■ Exercise: Entries in the following listing are to be copied exactly as they stand.

- - - - -
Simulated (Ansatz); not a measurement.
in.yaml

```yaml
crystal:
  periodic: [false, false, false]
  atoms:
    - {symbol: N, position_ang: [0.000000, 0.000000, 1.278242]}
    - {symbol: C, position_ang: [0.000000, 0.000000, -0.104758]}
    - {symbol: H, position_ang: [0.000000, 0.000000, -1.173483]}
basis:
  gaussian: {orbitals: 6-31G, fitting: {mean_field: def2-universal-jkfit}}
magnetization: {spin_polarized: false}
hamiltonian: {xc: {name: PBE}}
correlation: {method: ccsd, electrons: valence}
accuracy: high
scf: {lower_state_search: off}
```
- - - - -

■ Solution:
Simulated (Ansatz); not a measurement.
in.yaml

```yaml
crystal:
  periodic: [false, false, false]
  atoms:
    - {symbol: N, position_ang: [0.000000, 0.000000, 1.278242]}
    - {symbol: C, position_ang: [0.000000, 0.000000, -0.104758]}
    - {symbol: H, position_ang: [0.000000, 0.000000, -1.173483]}
basis:
  gaussian: {orbitals: 6-31G, fitting: {mean_field: def2-universal-jkfit}}
magnetization: {spin_polarized: false}
hamiltonian: {xc: {name: PBE}}
correlation: {method: ccsd, electrons: valence}
accuracy: high
scf: {lower_state_search: off}
```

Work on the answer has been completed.